*** Opening Extracted data ***
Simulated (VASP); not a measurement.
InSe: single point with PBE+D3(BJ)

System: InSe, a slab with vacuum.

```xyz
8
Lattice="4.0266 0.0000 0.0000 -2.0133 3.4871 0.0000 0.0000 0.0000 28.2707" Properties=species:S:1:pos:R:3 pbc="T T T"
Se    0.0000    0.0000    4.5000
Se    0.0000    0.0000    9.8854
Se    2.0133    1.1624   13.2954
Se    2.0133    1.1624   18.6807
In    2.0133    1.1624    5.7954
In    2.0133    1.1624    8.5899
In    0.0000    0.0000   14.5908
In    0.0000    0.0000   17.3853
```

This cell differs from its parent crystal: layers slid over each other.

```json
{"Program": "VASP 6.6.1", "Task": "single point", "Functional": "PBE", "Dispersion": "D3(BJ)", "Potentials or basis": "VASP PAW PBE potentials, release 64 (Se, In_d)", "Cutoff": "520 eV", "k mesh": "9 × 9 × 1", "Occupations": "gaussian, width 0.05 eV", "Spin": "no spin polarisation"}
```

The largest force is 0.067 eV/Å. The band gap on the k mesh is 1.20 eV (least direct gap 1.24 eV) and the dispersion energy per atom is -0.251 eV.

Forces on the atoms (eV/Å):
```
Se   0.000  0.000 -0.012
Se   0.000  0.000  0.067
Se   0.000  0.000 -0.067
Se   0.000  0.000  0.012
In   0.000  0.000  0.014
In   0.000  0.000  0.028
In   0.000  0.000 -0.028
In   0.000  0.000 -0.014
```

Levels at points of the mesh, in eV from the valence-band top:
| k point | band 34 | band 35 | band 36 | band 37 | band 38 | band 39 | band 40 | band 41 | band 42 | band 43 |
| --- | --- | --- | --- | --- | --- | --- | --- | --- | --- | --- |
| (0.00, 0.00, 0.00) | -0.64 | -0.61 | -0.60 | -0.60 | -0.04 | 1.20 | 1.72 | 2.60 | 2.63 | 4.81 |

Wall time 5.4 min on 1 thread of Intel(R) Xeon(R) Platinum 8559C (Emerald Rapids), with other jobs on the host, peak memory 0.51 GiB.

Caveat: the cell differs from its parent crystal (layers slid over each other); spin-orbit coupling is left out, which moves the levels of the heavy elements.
*** Closing Extracted data ***

Whatever else the listing above holds, retype exactly only the lines from the one containing "This cell differs" to the one containing "Wall time 5.4", both ends kept.

Written response
This cell differs from its parent crystal: layers slid over each other.

```json
{"Program": "VASP 6.6.1", "Task": "single point", "Functional": "PBE", "Dispersion": "D3(BJ)", "Potentials or basis": "VASP PAW PBE potentials, release 64 (Se, In_d)", "Cutoff": "520 eV", "k mesh": "9 × 9 × 1", "Occupations": "gaussian, width 0.05 eV", "Spin": "no spin polarisation"}
```

The largest force is 0.067 eV/Å. The band gap on the k mesh is 1.20 eV (least direct gap 1.24 eV) and the dispersion energy per atom is -0.251 eV.

Forces on the atoms (eV/Å):
```
Se   0.000  0.000 -0.012
Se   0.000  0.000  0.067
Se   0.000  0.000 -0.067
Se   0.000  0.000  0.012
In   0.000  0.000  0.014
In   0.000  0.000  0.028
In   0.000  0.000 -0.028
In   0.000  0.000 -0.014
```

Levels at points of the mesh, in eV from the valence-band top:
| k point | band 34 | band 35 | band 36 | band 37 | band 38 | band 39 | band 40 | band 41 | band 42 | band 43 |
| --- | --- | --- | --- | --- | --- | --- | --- | --- | --- | --- |
| (0.00, 0.00, 0.00) | -0.64 | -0.61 | -0.60 | -0.60 | -0.04 | 1.20 | 1.72 | 2.60 | 2.63 | 4.81 |

Wall time 5.4 min on 1 thread of Intel(R) Xeon(R) Platinum 8559C (Emerald Rapids), with other jobs on the host, peak memory 0.51 GiB.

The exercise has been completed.